▶ Work instruction
Write the listing below again, word for word.

BEGIN Data for analysis

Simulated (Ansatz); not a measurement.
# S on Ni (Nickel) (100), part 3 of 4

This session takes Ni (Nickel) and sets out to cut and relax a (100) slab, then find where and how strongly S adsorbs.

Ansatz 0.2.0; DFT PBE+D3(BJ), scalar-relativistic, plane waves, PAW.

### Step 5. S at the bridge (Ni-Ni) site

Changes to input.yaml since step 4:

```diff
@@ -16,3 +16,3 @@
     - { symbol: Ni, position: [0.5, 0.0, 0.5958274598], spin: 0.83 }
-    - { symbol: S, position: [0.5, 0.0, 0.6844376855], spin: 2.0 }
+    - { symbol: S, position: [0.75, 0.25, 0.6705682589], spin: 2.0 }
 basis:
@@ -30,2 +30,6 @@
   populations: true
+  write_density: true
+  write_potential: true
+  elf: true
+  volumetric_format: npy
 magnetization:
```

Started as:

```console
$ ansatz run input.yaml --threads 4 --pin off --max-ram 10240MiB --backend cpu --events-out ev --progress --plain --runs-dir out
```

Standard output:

END Data for analysis

▶ Exercise answer
Simulated (Ansatz); not a measurement.
# S on Ni (Nickel) (100), part 3 of 4

This session takes Ni (Nickel) and sets out to cut and relax a (100) slab, then find where and how strongly S adsorbs.

Ansatz 0.2.0; DFT PBE+D3(BJ), scalar-relativistic, plane waves, PAW.

### Step 5. S at the bridge (Ni-Ni) site

Changes to input.yaml since step 4:

```diff
@@ -16,3 +16,3 @@
     - { symbol: Ni, position: [0.5, 0.0, 0.5958274598], spin: 0.83 }
-    - { symbol: S, position: [0.5, 0.0, 0.6844376855], spin: 2.0 }
+    - { symbol: S, position: [0.75, 0.25, 0.6705682589], spin: 2.0 }
 basis:
@@ -30,2 +30,6 @@
   populations: true
+  write_density: true
+  write_potential: true
+  elf: true
+  volumetric_format: npy
 magnetization:
```

Started as:

```console
$ ansatz run input.yaml --threads 4 --pin off --max-ram 10240MiB --backend cpu --events-out ev --progress --plain --runs-dir out
```

Standard output:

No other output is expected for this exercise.